- Assignment -
Please write out each entry below exactly as given.

- Information -
—————
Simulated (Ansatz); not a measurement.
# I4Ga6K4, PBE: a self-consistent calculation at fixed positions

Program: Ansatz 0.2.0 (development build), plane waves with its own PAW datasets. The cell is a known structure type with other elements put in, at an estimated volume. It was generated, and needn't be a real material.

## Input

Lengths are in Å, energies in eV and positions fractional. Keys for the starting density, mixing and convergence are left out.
—————

- Answer area -
Simulated (Ansatz); not a measurement.
# I4Ga6K4, PBE: a self-consistent calculation at fixed positions

Program: Ansatz 0.2.0 (development build), plane waves with its own PAW datasets. The cell is a known structure type with other elements put in, at an estimated volume. It was generated, and needn't be a real material.

## Input

Lengths are in Å, energies in eV and positions fractional. Keys for the starting density, mixing and convergence are left out.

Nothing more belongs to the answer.